———

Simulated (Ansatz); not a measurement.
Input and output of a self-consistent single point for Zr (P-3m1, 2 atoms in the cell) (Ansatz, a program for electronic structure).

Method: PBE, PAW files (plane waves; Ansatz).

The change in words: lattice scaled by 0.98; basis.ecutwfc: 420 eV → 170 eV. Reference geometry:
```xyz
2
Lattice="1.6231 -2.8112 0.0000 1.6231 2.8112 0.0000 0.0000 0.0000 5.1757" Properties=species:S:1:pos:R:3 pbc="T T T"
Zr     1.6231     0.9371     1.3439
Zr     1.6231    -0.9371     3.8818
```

———

Work order: Retype the records exactly.

Worked solution:
Simulated (Ansatz); not a measurement.
Input and output of a self-consistent single point for Zr (P-3m1, 2 atoms in the cell) (Ansatz, a program for electronic structure).

Method: PBE, PAW files (plane waves; Ansatz).

The change in words: lattice scaled by 0.98; basis.ecutwfc: 420 eV → 170 eV. Reference geometry:
```xyz
2
Lattice="1.6231 -2.8112 0.0000 1.6231 2.8112 0.0000 0.0000 0.0000 5.1757" Properties=species:S:1:pos:R:3 pbc="T T T"
Zr     1.6231     0.9371     1.3439
Zr     1.6231    -0.9371     3.8818
```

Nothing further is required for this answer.